» **Action item**: Each line starting at the one that contains "Wanted: the spread" and ending at the one that contains "VASP 6.6.1 and Ansatz 0.2.0." must be returned exactly, and the rest of the listing is left out.

» **Data**:
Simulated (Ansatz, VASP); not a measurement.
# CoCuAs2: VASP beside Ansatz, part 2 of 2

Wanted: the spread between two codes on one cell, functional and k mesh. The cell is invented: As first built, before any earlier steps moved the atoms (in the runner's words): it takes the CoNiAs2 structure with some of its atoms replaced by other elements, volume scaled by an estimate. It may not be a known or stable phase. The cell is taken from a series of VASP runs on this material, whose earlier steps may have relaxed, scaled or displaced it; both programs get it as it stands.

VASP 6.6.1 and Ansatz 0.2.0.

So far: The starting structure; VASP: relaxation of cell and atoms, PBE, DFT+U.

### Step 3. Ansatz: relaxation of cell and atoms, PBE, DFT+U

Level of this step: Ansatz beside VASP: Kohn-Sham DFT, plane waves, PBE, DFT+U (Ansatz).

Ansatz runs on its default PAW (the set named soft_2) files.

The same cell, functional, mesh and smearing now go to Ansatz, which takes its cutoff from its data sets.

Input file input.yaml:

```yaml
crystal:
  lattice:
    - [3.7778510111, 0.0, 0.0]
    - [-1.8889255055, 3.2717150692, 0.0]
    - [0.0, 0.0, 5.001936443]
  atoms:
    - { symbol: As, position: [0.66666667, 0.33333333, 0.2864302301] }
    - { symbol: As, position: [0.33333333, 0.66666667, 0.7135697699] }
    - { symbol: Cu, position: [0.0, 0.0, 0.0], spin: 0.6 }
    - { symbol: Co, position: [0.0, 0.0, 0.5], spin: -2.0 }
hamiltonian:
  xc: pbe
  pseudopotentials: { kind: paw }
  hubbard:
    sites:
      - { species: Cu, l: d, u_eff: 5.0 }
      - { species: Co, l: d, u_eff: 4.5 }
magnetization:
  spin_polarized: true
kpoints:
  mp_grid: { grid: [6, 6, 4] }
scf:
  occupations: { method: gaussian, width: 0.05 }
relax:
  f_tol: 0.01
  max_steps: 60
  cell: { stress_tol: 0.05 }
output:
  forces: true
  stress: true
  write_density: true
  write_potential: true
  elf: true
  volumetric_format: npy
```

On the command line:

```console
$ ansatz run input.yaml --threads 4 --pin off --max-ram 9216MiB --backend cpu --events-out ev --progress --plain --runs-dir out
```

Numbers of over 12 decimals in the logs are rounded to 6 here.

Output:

» **Response area**:
Wanted: the spread between two codes on one cell, functional and k mesh. The cell is invented: As first built, before any earlier steps moved the atoms (in the runner's words): it takes the CoNiAs2 structure with some of its atoms replaced by other elements, volume scaled by an estimate. It may not be a known or stable phase. The cell is taken from a series of VASP runs on this material, whose earlier steps may have relaxed, scaled or displaced it; both programs get it as it stands.

VASP 6.6.1 and Ansatz 0.2.0.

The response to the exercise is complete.